Data:
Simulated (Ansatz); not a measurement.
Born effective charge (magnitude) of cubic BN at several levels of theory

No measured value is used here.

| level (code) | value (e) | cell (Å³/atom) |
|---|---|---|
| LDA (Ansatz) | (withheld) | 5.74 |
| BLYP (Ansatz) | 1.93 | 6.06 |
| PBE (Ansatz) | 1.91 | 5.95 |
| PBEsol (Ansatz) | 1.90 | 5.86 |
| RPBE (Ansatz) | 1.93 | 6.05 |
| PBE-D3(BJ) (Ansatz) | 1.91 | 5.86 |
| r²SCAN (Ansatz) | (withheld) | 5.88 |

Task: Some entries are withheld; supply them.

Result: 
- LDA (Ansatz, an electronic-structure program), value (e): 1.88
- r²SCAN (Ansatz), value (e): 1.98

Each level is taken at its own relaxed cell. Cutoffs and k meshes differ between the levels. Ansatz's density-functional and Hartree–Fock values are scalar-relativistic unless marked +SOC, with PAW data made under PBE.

Work request:
Please print, exactly and with nothing else, the lines from the first line of the entries through the line containing "- r²SCAN (Ansatz), value (e): 1.98".

Exercise solution:
Simulated (Ansatz); not a measurement.
Born effective charge (magnitude) of cubic BN at several levels of theory

No measured value is used here.

| level (code) | value (e) | cell (Å³/atom) |
|---|---|---|
| LDA (Ansatz) | (withheld) | 5.74 |
| BLYP (Ansatz) | 1.93 | 6.06 |
| PBE (Ansatz) | 1.91 | 5.95 |
| PBEsol (Ansatz) | 1.90 | 5.86 |
| RPBE (Ansatz) | 1.93 | 6.05 |
| PBE-D3(BJ) (Ansatz) | 1.91 | 5.86 |
| r²SCAN (Ansatz) | (withheld) | 5.88 |

Task: Some entries are withheld; supply them.

Result: 
- LDA (Ansatz, an electronic-structure program), value (e): 1.88
- r²SCAN (Ansatz), value (e): 1.98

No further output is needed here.